- BRIEF: Copy out the lines of the records below, and only those lines, from the one with "How does the" through the one with "The sampling is now a 2×2×2 shifted mesh.", exactly as they appear.

* * * * *

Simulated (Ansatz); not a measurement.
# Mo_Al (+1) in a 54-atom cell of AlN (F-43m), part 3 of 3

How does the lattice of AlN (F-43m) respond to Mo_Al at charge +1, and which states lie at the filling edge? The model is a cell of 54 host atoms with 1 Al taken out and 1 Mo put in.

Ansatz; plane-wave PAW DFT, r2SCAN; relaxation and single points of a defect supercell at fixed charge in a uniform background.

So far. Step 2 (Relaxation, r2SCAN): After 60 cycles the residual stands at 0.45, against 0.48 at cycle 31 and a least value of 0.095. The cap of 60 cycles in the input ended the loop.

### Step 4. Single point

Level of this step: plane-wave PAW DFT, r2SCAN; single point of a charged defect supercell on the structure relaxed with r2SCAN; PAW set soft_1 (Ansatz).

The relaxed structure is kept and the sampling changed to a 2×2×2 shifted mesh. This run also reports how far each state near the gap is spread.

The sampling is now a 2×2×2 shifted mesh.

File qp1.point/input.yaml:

* * * * *

- EXERCISE SOLUTION:
How does the lattice of AlN (F-43m) respond to Mo_Al at charge +1, and which states lie at the filling edge? The model is a cell of 54 host atoms with 1 Al taken out and 1 Mo put in.

Ansatz; plane-wave PAW DFT, r2SCAN; relaxation and single points of a defect supercell at fixed charge in a uniform background.

So far. Step 2 (Relaxation, r2SCAN): After 60 cycles the residual stands at 0.45, against 0.48 at cycle 31 and a least value of 0.095. The cap of 60 cycles in the input ended the loop.

### Step 4. Single point

Level of this step: plane-wave PAW DFT, r2SCAN; single point of a charged defect supercell on the structure relaxed with r2SCAN; PAW set soft_1 (Ansatz).

The relaxed structure is kept and the sampling changed to a 2×2×2 shifted mesh. This run also reports how far each state near the gap is spread.

The sampling is now a 2×2×2 shifted mesh.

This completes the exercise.